ASSIGNMENT. In the reply, include exactly the lines of the entries below from the first to the line with "# P4Zn4, a composed", that line included.

━━━━━ INFORMATION GIVEN ━━━━━
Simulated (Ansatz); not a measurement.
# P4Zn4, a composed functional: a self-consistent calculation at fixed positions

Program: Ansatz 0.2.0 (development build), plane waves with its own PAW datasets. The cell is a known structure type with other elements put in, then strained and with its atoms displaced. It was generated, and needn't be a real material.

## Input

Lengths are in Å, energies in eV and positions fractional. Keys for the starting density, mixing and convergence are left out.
━━━━━

ANSWER SPACE.
Simulated (Ansatz); not a measurement.
# P4Zn4, a composed functional: a self-consistent calculation at fixed positions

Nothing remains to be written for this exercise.